**Work task:** Your task is to output the entries below word for word.

*** Opening of Data for analysis ***

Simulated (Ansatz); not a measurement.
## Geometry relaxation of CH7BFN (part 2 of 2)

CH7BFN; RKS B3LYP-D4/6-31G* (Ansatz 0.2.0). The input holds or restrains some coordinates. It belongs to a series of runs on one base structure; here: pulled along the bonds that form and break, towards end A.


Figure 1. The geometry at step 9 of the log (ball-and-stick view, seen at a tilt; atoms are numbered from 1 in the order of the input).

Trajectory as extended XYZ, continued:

*** Close of Data for analysis ***

**Written solution:**
Simulated (Ansatz); not a measurement.
## Geometry relaxation of CH7BFN (part 2 of 2)

CH7BFN; RKS B3LYP-D4/6-31G* (Ansatz 0.2.0). The input holds or restrains some coordinates. It belongs to a series of runs on one base structure; here: pulled along the bonds that form and break, towards end A.


Figure 1. The geometry at step 9 of the log (ball-and-stick view, seen at a tilt; atoms are numbered from 1 in the order of the input).

Trajectory as extended XYZ, continued:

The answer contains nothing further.